************

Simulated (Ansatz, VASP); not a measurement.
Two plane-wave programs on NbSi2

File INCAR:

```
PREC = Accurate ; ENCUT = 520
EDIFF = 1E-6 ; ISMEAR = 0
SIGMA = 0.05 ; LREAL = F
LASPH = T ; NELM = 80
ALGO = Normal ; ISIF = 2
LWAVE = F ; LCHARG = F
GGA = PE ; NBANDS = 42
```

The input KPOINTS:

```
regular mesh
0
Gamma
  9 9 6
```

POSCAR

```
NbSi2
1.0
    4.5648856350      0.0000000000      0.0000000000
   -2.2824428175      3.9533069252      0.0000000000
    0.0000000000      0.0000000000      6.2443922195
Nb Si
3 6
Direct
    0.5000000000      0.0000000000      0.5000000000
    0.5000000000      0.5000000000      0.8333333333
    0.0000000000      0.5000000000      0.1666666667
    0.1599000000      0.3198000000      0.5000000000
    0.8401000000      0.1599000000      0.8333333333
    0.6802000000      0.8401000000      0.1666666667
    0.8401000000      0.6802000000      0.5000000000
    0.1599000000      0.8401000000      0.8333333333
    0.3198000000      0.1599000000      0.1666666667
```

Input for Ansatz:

************

Exercise —
Hand back the listing exactly. Include every line.

Response —
Simulated (Ansatz, VASP); not a measurement.
Two plane-wave programs on NbSi2

File INCAR:

```
PREC = Accurate ; ENCUT = 520
EDIFF = 1E-6 ; ISMEAR = 0
SIGMA = 0.05 ; LREAL = F
LASPH = T ; NELM = 80
ALGO = Normal ; ISIF = 2
LWAVE = F ; LCHARG = F
GGA = PE ; NBANDS = 42
```

The input KPOINTS:

```
regular mesh
0
Gamma
  9 9 6
```

POSCAR

```
NbSi2
1.0
    4.5648856350      0.0000000000      0.0000000000
   -2.2824428175      3.9533069252      0.0000000000
    0.0000000000      0.0000000000      6.2443922195
Nb Si
3 6
Direct
    0.5000000000      0.0000000000      0.5000000000
    0.5000000000      0.5000000000      0.8333333333
    0.0000000000      0.5000000000      0.1666666667
    0.1599000000      0.3198000000      0.5000000000
    0.8401000000      0.1599000000      0.8333333333
    0.6802000000      0.8401000000      0.1666666667
    0.8401000000      0.6802000000      0.5000000000
    0.1599000000      0.8401000000      0.8333333333
    0.3198000000      0.1599000000      0.1666666667
```

Input for Ansatz:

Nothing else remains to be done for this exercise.